**WORK TASK**
Copy out every line below without alteration.

**STUDY MATERIAL**
◇ ◇ ◇ ◇ ◇ ◇ ◇
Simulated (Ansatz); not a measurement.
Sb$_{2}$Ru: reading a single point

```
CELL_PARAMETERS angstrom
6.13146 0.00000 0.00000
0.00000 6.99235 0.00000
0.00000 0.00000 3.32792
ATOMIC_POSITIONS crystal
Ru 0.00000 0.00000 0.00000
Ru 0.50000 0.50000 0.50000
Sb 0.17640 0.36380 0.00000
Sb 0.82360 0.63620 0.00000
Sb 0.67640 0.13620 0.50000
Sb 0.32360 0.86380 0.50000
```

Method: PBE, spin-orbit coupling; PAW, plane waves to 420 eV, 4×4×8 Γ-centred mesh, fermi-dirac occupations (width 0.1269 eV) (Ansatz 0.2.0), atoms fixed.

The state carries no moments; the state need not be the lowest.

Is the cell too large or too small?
◇ ◇ ◇ ◇ ◇ ◇ ◇

**WRITTEN RESPONSE**
Simulated (Ansatz); not a measurement.
Sb$_{2}$Ru: reading a single point

```
CELL_PARAMETERS angstrom
6.13146 0.00000 0.00000
0.00000 6.99235 0.00000
0.00000 0.00000 3.32792
ATOMIC_POSITIONS crystal
Ru 0.00000 0.00000 0.00000
Ru 0.50000 0.50000 0.50000
Sb 0.17640 0.36380 0.00000
Sb 0.82360 0.63620 0.00000
Sb 0.67640 0.13620 0.50000
Sb 0.32360 0.86380 0.50000
```

Method: PBE, spin-orbit coupling; PAW, plane waves to 420 eV, 4×4×8 Γ-centred mesh, fermi-dirac occupations (width 0.1269 eV) (Ansatz 0.2.0), atoms fixed.

The state carries no moments; the state need not be the lowest.

Is the cell too large or too small?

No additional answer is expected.